## WORK ITEM
Output, word for word, the lines of this listing that fall between the line with "- Spin: not polarised" and the line with "Sc 3 | 9.52 |", counting both of those lines, and no others.

*** Opening RECORD EXCERPTS ***
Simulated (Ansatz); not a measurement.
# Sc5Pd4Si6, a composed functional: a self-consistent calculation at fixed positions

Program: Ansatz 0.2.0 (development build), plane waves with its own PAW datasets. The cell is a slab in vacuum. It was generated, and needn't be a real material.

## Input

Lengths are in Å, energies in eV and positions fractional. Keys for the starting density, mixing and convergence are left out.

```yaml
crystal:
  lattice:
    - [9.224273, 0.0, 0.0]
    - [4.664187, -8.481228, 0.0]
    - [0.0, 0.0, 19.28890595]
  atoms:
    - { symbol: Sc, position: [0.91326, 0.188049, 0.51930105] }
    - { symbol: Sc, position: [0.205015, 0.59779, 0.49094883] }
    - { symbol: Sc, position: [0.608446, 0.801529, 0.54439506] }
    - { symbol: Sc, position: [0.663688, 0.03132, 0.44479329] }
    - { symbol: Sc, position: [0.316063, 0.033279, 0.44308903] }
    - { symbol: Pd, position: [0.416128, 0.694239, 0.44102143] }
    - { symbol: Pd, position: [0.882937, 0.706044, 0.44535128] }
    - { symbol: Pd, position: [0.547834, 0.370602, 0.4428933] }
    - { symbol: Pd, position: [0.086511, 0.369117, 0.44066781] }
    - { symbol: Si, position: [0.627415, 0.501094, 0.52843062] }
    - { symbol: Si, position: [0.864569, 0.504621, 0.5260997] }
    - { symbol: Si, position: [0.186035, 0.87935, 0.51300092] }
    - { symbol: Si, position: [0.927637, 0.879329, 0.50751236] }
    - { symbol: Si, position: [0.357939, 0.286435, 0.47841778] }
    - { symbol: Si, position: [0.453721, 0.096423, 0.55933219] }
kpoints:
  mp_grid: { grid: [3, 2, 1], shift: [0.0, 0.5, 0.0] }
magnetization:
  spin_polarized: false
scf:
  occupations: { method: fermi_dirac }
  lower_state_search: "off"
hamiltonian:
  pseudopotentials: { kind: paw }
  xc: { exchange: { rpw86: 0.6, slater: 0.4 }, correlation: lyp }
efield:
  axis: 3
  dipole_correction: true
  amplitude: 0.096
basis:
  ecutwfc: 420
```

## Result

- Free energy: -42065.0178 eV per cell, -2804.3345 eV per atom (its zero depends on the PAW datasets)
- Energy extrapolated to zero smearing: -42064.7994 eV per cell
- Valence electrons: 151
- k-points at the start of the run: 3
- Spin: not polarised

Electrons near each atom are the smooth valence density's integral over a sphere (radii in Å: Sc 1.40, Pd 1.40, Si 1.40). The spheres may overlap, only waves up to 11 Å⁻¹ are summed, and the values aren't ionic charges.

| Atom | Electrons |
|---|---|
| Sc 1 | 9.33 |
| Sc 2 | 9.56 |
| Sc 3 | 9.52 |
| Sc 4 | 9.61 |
*** Closing RECORD EXCERPTS ***

## TASK ANSWER
- Spin: not polarised

Electrons near each atom are the smooth valence density's integral over a sphere (radii in Å: Sc 1.40, Pd 1.40, Si 1.40). The spheres may overlap, only waves up to 11 Å⁻¹ are summed, and the values aren't ionic charges.

| Atom | Electrons |
|---|---|
| Sc 1 | 9.33 |
| Sc 2 | 9.56 |
| Sc 3 | 9.52 |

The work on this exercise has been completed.